Supplied material START

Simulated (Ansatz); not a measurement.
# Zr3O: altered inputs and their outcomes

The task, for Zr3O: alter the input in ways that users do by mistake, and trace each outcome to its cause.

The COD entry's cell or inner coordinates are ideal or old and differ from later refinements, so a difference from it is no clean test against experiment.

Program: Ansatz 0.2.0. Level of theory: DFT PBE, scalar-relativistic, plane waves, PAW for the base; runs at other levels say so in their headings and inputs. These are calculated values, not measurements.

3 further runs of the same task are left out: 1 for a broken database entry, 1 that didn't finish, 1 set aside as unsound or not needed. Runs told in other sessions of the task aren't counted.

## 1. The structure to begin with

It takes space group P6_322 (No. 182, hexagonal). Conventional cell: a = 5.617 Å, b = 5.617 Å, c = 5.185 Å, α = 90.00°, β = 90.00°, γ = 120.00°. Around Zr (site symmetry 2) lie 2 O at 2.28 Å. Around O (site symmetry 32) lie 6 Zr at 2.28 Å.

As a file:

Supplied material END

Output every record above a second time, exactly.

Simulated (Ansatz); not a measurement.
# Zr3O: altered inputs and their outcomes

The task, for Zr3O: alter the input in ways that users do by mistake, and trace each outcome to its cause.

The COD entry's cell or inner coordinates are ideal or old and differ from later refinements, so a difference from it is no clean test against experiment.

Program: Ansatz 0.2.0. Level of theory: DFT PBE, scalar-relativistic, plane waves, PAW for the base; runs at other levels say so in their headings and inputs. These are calculated values, not measurements.

3 further runs of the same task are left out: 1 for a broken database entry, 1 that didn't finish, 1 set aside as unsound or not needed. Runs told in other sessions of the task aren't counted.

## 1. The structure to begin with

It takes space group P6_322 (No. 182, hexagonal). Conventional cell: a = 5.617 Å, b = 5.617 Å, c = 5.185 Å, α = 90.00°, β = 90.00°, γ = 120.00°. Around Zr (site symmetry 2) lie 2 O at 2.28 Å. Around O (site symmetry 32) lie 6 Zr at 2.28 Å.

As a file:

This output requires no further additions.